* Recorded information *
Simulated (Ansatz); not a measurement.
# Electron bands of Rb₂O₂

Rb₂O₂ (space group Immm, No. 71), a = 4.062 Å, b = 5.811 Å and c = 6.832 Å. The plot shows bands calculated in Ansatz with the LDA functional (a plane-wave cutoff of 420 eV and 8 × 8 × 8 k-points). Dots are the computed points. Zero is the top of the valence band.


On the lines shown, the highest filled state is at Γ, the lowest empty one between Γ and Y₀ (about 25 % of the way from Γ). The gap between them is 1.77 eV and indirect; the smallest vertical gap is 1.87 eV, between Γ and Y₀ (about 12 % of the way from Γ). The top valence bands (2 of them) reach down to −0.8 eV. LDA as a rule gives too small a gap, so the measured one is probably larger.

* Work task *
Output the entire listing exactly as written.

* Expected answer *
Simulated (Ansatz); not a measurement.
# Electron bands of Rb₂O₂

Rb₂O₂ (space group Immm, No. 71), a = 4.062 Å, b = 5.811 Å and c = 6.832 Å. The plot shows bands calculated in Ansatz with the LDA functional (a plane-wave cutoff of 420 eV and 8 × 8 × 8 k-points). Dots are the computed points. Zero is the top of the valence band.


On the lines shown, the highest filled state is at Γ, the lowest empty one between Γ and Y₀ (about 25 % of the way from Γ). The gap between them is 1.77 eV and indirect; the smallest vertical gap is 1.87 eV, between Γ and Y₀ (about 12 % of the way from Γ). The top valence bands (2 of them) reach down to −0.8 eV. LDA as a rule gives too small a gap, so the measured one is probably larger.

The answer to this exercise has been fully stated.